▶ ACTION ITEM: All of the entries below are to be retyped exactly.

____ DATASET RECORDS

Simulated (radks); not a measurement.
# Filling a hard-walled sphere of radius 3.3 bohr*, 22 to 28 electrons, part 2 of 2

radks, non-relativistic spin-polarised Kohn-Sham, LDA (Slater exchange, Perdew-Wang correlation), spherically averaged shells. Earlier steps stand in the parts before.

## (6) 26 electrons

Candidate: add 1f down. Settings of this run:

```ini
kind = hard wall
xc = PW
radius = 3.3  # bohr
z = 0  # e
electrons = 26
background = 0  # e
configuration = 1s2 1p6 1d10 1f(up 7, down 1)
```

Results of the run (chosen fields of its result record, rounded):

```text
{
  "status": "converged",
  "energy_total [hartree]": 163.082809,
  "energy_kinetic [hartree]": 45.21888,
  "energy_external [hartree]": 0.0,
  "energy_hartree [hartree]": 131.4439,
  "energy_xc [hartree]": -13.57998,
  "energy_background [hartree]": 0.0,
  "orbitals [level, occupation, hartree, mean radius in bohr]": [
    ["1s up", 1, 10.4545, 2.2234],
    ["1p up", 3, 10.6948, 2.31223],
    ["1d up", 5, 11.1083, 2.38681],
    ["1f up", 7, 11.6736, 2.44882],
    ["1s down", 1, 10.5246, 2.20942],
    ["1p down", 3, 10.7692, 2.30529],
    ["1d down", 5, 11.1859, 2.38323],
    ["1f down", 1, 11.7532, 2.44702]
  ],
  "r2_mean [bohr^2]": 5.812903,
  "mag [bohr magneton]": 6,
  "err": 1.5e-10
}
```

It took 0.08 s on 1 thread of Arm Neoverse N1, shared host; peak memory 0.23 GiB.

________

▶ ANSWER AREA:
Simulated (radks); not a measurement.
# Filling a hard-walled sphere of radius 3.3 bohr*, 22 to 28 electrons, part 2 of 2

radks, non-relativistic spin-polarised Kohn-Sham, LDA (Slater exchange, Perdew-Wang correlation), spherically averaged shells. Earlier steps stand in the parts before.

## (6) 26 electrons

Candidate: add 1f down. Settings of this run:

```ini
kind = hard wall
xc = PW
radius = 3.3  # bohr
z = 0  # e
electrons = 26
background = 0  # e
configuration = 1s2 1p6 1d10 1f(up 7, down 1)
```

Results of the run (chosen fields of its result record, rounded):

```text
{
  "status": "converged",
  "energy_total [hartree]": 163.082809,
  "energy_kinetic [hartree]": 45.21888,
  "energy_external [hartree]": 0.0,
  "energy_hartree [hartree]": 131.4439,
  "energy_xc [hartree]": -13.57998,
  "energy_background [hartree]": 0.0,
  "orbitals [level, occupation, hartree, mean radius in bohr]": [
    ["1s up", 1, 10.4545, 2.2234],
    ["1p up", 3, 10.6948, 2.31223],
    ["1d up", 5, 11.1083, 2.38681],
    ["1f up", 7, 11.6736, 2.44882],
    ["1s down", 1, 10.5246, 2.20942],
    ["1p down", 3, 10.7692, 2.30529],
    ["1d down", 5, 11.1859, 2.38323],
    ["1f down", 1, 11.7532, 2.44702]
  ],
  "r2_mean [bohr^2]": 5.812903,
  "mag [bohr magneton]": 6,
  "err": 1.5e-10
}
```

It took 0.08 s on 1 thread of Arm Neoverse N1, shared host; peak memory 0.23 GiB.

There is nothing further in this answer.